■ **Available data**
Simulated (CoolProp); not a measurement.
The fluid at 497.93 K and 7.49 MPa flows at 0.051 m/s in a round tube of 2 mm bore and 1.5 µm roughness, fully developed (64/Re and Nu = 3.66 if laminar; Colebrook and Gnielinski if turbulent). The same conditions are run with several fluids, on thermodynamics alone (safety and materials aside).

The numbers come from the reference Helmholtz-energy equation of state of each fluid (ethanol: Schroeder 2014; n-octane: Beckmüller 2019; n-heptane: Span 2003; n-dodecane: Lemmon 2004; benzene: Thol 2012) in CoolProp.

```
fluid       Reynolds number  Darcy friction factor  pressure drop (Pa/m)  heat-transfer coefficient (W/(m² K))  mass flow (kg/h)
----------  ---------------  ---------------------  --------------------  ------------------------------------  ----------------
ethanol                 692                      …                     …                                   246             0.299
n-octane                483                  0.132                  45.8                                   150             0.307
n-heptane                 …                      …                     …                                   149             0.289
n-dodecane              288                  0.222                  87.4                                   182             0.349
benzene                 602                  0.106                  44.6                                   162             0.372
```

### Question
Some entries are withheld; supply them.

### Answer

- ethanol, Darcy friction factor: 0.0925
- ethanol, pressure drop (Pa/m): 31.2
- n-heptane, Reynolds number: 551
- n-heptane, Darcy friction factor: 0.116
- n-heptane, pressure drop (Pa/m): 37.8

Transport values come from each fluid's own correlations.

■ **Assignment**
Up to and including the line containing "- n-heptane, pressure drop (Pa/m): 37.8", please write out the listing exactly, starting from its first line.

■ **Task output**
Simulated (CoolProp); not a measurement.
The fluid at 497.93 K and 7.49 MPa flows at 0.051 m/s in a round tube of 2 mm bore and 1.5 µm roughness, fully developed (64/Re and Nu = 3.66 if laminar; Colebrook and Gnielinski if turbulent). The same conditions are run with several fluids, on thermodynamics alone (safety and materials aside).

The numbers come from the reference Helmholtz-energy equation of state of each fluid (ethanol: Schroeder 2014; n-octane: Beckmüller 2019; n-heptane: Span 2003; n-dodecane: Lemmon 2004; benzene: Thol 2012) in CoolProp.

```
fluid       Reynolds number  Darcy friction factor  pressure drop (Pa/m)  heat-transfer coefficient (W/(m² K))  mass flow (kg/h)
----------  ---------------  ---------------------  --------------------  ------------------------------------  ----------------
ethanol                 692                      …                     …                                   246             0.299
n-octane                483                  0.132                  45.8                                   150             0.307
n-heptane                 …                      …                     …                                   149             0.289
n-dodecane              288                  0.222                  87.4                                   182             0.349
benzene                 602                  0.106                  44.6                                   162             0.372
```

### Question
Some entries are withheld; supply them.

### Answer

- ethanol, Darcy friction factor: 0.0925
- ethanol, pressure drop (Pa/m): 31.2
- n-heptane, Reynolds number: 551
- n-heptane, Darcy friction factor: 0.116
- n-heptane, pressure drop (Pa/m): 37.8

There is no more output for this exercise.